Action item: From the first line of the data below, repeat each line exactly until you reach the line with "Method: PBE, GBRV"; include that line too.

--------

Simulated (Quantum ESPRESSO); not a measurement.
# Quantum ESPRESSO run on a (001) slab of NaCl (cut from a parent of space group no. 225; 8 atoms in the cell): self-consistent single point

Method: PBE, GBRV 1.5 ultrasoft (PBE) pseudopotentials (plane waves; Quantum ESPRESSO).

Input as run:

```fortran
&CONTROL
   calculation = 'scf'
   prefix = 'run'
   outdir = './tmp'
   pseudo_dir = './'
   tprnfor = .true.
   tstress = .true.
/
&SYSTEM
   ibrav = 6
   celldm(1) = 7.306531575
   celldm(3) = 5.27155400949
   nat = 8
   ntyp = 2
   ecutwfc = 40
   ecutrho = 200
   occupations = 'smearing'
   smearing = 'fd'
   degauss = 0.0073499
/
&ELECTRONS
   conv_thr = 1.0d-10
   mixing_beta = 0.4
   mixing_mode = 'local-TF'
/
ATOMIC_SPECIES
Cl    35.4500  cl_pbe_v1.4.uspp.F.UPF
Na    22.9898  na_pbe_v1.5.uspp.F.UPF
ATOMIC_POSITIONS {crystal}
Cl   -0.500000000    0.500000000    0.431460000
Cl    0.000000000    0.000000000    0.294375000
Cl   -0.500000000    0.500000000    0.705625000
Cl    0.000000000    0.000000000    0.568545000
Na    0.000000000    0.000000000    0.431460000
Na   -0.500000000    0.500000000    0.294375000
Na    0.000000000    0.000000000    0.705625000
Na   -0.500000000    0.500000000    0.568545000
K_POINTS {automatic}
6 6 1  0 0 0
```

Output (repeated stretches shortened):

--------

Exercise answer:
Simulated (Quantum ESPRESSO); not a measurement.
# Quantum ESPRESSO run on a (001) slab of NaCl (cut from a parent of space group no. 225; 8 atoms in the cell): self-consistent single point

Method: PBE, GBRV 1.5 ultrasoft (PBE) pseudopotentials (plane waves; Quantum ESPRESSO).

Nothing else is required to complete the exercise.